● **Work instruction**
Word for word, the records below are to be set down again.

● **Material supplied**
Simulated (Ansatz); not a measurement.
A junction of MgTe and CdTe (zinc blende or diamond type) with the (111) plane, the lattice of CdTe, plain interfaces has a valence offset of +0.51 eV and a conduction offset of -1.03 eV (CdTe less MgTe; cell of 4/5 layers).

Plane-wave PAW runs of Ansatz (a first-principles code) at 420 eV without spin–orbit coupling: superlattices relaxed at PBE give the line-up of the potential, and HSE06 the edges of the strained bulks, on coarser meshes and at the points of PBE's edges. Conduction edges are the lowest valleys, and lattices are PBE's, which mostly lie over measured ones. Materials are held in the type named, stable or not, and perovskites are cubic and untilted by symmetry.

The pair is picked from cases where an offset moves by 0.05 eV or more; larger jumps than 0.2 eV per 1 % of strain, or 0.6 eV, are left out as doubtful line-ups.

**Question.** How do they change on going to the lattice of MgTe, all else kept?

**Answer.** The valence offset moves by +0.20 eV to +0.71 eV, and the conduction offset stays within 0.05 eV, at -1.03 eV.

● **Task answer**
Simulated (Ansatz); not a measurement.
A junction of MgTe and CdTe (zinc blende or diamond type) with the (111) plane, the lattice of CdTe, plain interfaces has a valence offset of +0.51 eV and a conduction offset of -1.03 eV (CdTe less MgTe; cell of 4/5 layers).

Plane-wave PAW runs of Ansatz (a first-principles code) at 420 eV without spin–orbit coupling: superlattices relaxed at PBE give the line-up of the potential, and HSE06 the edges of the strained bulks, on coarser meshes and at the points of PBE's edges. Conduction edges are the lowest valleys, and lattices are PBE's, which mostly lie over measured ones. Materials are held in the type named, stable or not, and perovskites are cubic and untilted by symmetry.

The pair is picked from cases where an offset moves by 0.05 eV or more; larger jumps than 0.2 eV per 1 % of strain, or 0.6 eV, are left out as doubtful line-ups.

**Question.** How do they change on going to the lattice of MgTe, all else kept?

**Answer.** The valence offset moves by +0.20 eV to +0.71 eV, and the conduction offset stays within 0.05 eV, at -1.03 eV.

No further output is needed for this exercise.